**Work task:**
The records below are to be repeated in full, exactly as they are.

**Data shown:**
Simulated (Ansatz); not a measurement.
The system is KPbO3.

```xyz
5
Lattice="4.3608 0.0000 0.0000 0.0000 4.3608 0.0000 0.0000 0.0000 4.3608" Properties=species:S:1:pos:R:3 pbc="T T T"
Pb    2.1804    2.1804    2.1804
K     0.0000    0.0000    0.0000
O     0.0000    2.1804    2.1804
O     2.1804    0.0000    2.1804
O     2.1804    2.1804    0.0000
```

**Response area:**
Simulated (Ansatz); not a measurement.
The system is KPbO3.

```xyz
5
Lattice="4.3608 0.0000 0.0000 0.0000 4.3608 0.0000 0.0000 0.0000 4.3608" Properties=species:S:1:pos:R:3 pbc="T T T"
Pb    2.1804    2.1804    2.1804
K     0.0000    0.0000    0.0000
O     0.0000    2.1804    2.1804
O     2.1804    0.0000    2.1804
O     2.1804    2.1804    0.0000
```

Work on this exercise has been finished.